------------------------------------

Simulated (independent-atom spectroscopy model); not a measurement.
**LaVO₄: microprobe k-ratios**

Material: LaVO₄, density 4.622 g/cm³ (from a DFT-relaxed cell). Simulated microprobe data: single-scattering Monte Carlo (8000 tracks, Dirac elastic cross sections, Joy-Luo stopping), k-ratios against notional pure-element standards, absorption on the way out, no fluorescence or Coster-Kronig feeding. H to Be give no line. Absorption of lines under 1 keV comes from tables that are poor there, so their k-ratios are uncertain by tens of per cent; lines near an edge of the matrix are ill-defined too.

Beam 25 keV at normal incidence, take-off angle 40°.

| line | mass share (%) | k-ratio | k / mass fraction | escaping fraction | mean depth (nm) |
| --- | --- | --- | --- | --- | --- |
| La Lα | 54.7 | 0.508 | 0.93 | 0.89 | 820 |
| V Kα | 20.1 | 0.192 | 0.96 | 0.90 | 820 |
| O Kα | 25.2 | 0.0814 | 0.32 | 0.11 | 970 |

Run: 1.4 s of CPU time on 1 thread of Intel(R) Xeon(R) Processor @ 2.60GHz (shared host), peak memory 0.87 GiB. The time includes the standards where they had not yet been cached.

------------------------------------

Activity
When you reach the line in the material above that holds "0.89 | 820 |", begin reproducing lines exactly, and stop after the line that holds "0.11 | 970 |".

Task solution
| La Lα | 54.7 | 0.508 | 0.93 | 0.89 | 820 |
| V Kα | 20.1 | 0.192 | 0.96 | 0.90 | 820 |
| O Kα | 25.2 | 0.0814 | 0.32 | 0.11 | 970 |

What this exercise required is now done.